- ASSIGNMENT
An exact copy of all entries is the expected answer.

- AVAILABLE DATA
***
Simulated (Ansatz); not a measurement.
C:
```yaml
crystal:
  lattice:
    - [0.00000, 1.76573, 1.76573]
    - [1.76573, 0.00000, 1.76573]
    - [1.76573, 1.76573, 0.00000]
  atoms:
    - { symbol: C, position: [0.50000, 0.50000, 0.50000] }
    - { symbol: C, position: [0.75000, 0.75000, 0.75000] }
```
***

- WRITTEN ANSWER
Simulated (Ansatz); not a measurement.
C:
```yaml
crystal:
  lattice:
    - [0.00000, 1.76573, 1.76573]
    - [1.76573, 0.00000, 1.76573]
    - [1.76573, 1.76573, 0.00000]
  atoms:
    - { symbol: C, position: [0.50000, 0.50000, 0.50000] }
    - { symbol: C, position: [0.75000, 0.75000, 0.75000] }
```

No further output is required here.